== WORK ORDER ==
Output each entry exactly; skip nothing.

== DATA PROVIDED ==
Segment Open
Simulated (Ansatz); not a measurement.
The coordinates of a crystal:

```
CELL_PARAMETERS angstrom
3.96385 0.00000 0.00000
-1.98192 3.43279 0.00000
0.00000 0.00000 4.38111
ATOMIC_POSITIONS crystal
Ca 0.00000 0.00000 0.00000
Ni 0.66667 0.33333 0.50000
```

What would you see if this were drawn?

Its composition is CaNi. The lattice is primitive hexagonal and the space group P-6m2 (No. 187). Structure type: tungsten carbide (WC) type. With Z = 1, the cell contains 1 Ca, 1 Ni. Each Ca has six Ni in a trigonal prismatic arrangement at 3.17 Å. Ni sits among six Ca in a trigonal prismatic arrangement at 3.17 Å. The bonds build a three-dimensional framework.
Segment Closed

== RESPONSE AREA ==
Simulated (Ansatz); not a measurement.
The coordinates of a crystal:

```
CELL_PARAMETERS angstrom
3.96385 0.00000 0.00000
-1.98192 3.43279 0.00000
0.00000 0.00000 4.38111
ATOMIC_POSITIONS crystal
Ca 0.00000 0.00000 0.00000
Ni 0.66667 0.33333 0.50000
```

What would you see if this were drawn?

Its composition is CaNi. The lattice is primitive hexagonal and the space group P-6m2 (No. 187). Structure type: tungsten carbide (WC) type. With Z = 1, the cell contains 1 Ca, 1 Ni. Each Ca has six Ni in a trigonal prismatic arrangement at 3.17 Å. Ni sits among six Ca in a trigonal prismatic arrangement at 3.17 Å. The bonds build a three-dimensional framework.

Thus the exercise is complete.